**EXERCISE:** Your response should be the listing below, repeated exactly and in full.

Segment Start: PROVIDED MATERIAL

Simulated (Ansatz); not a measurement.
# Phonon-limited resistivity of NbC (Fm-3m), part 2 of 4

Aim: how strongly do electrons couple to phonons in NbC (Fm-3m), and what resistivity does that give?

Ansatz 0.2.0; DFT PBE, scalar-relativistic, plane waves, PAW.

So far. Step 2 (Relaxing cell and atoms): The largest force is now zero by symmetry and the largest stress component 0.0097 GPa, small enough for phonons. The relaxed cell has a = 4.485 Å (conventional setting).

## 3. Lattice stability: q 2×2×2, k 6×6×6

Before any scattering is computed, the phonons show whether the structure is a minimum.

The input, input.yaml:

Segment End: PROVIDED MATERIAL

**TASK SOLUTION:**
Simulated (Ansatz); not a measurement.
# Phonon-limited resistivity of NbC (Fm-3m), part 2 of 4

Aim: how strongly do electrons couple to phonons in NbC (Fm-3m), and what resistivity does that give?

Ansatz 0.2.0; DFT PBE, scalar-relativistic, plane waves, PAW.

So far. Step 2 (Relaxing cell and atoms): The largest force is now zero by symmetry and the largest stress component 0.0097 GPa, small enough for phonons. The relaxed cell has a = 4.485 Å (conventional setting).

## 3. Lattice stability: q 2×2×2, k 6×6×6

Before any scattering is computed, the phonons show whether the structure is a minimum.

The input, input.yaml:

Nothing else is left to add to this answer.